* **WORK ITEM**: Everything from the first line of the records to the line containing "12 | 12.12 |", inclusive, is to be extracted exactly, and nothing more.

* **DATASET**:
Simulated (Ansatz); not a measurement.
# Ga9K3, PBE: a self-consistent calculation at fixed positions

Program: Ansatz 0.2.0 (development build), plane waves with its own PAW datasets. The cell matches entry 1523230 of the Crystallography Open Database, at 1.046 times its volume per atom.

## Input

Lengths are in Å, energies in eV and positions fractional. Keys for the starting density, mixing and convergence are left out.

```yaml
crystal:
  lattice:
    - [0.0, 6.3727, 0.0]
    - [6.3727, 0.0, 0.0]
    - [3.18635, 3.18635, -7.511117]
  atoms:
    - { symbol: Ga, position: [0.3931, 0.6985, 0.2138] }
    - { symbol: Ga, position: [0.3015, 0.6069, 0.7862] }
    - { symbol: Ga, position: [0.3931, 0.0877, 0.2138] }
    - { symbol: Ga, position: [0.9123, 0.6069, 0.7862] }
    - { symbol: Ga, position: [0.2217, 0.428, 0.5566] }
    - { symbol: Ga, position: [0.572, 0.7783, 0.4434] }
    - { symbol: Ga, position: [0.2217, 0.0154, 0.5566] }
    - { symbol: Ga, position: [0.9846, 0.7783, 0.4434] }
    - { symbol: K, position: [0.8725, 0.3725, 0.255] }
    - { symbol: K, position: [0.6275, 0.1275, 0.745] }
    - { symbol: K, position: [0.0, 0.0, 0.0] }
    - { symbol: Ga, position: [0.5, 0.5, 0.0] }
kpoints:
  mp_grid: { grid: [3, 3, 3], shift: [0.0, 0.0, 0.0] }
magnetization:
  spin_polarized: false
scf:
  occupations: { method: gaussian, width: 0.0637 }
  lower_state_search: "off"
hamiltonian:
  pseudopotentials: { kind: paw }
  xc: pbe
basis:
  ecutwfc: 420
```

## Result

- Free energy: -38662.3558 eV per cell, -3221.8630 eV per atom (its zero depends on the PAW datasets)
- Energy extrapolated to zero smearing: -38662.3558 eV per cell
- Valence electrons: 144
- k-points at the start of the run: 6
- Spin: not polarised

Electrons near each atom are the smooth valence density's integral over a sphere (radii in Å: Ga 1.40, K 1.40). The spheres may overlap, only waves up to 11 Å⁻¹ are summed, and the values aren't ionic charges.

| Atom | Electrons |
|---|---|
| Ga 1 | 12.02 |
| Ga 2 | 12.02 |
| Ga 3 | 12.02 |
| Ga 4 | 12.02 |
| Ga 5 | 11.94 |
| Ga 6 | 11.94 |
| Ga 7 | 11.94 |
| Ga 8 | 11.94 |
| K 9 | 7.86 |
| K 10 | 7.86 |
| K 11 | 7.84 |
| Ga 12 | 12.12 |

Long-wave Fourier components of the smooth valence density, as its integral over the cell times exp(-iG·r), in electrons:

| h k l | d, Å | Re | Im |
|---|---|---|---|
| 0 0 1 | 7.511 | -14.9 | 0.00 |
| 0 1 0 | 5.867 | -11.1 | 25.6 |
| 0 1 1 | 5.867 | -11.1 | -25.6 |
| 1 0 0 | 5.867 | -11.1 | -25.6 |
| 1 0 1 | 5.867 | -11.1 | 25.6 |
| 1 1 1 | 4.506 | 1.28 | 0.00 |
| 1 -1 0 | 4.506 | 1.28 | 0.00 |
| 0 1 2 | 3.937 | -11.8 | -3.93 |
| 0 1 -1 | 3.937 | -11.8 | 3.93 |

* **WRITTEN REPLY**:
Simulated (Ansatz); not a measurement.
# Ga9K3, PBE: a self-consistent calculation at fixed positions

Program: Ansatz 0.2.0 (development build), plane waves with its own PAW datasets. The cell matches entry 1523230 of the Crystallography Open Database, at 1.046 times its volume per atom.

## Input

Lengths are in Å, energies in eV and positions fractional. Keys for the starting density, mixing and convergence are left out.

```yaml
crystal:
  lattice:
    - [0.0, 6.3727, 0.0]
    - [6.3727, 0.0, 0.0]
    - [3.18635, 3.18635, -7.511117]
  atoms:
    - { symbol: Ga, position: [0.3931, 0.6985, 0.2138] }
    - { symbol: Ga, position: [0.3015, 0.6069, 0.7862] }
    - { symbol: Ga, position: [0.3931, 0.0877, 0.2138] }
    - { symbol: Ga, position: [0.9123, 0.6069, 0.7862] }
    - { symbol: Ga, position: [0.2217, 0.428, 0.5566] }
    - { symbol: Ga, position: [0.572, 0.7783, 0.4434] }
    - { symbol: Ga, position: [0.2217, 0.0154, 0.5566] }
    - { symbol: Ga, position: [0.9846, 0.7783, 0.4434] }
    - { symbol: K, position: [0.8725, 0.3725, 0.255] }
    - { symbol: K, position: [0.6275, 0.1275, 0.745] }
    - { symbol: K, position: [0.0, 0.0, 0.0] }
    - { symbol: Ga, position: [0.5, 0.5, 0.0] }
kpoints:
  mp_grid: { grid: [3, 3, 3], shift: [0.0, 0.0, 0.0] }
magnetization:
  spin_polarized: false
scf:
  occupations: { method: gaussian, width: 0.0637 }
  lower_state_search: "off"
hamiltonian:
  pseudopotentials: { kind: paw }
  xc: pbe
basis:
  ecutwfc: 420
```

## Result

- Free energy: -38662.3558 eV per cell, -3221.8630 eV per atom (its zero depends on the PAW datasets)
- Energy extrapolated to zero smearing: -38662.3558 eV per cell
- Valence electrons: 144
- k-points at the start of the run: 6
- Spin: not polarised

Electrons near each atom are the smooth valence density's integral over a sphere (radii in Å: Ga 1.40, K 1.40). The spheres may overlap, only waves up to 11 Å⁻¹ are summed, and the values aren't ionic charges.

| Atom | Electrons |
|---|---|
| Ga 1 | 12.02 |
| Ga 2 | 12.02 |
| Ga 3 | 12.02 |
| Ga 4 | 12.02 |
| Ga 5 | 11.94 |
| Ga 6 | 11.94 |
| Ga 7 | 11.94 |
| Ga 8 | 11.94 |
| K 9 | 7.86 |
| K 10 | 7.86 |
| K 11 | 7.84 |
| Ga 12 | 12.12 |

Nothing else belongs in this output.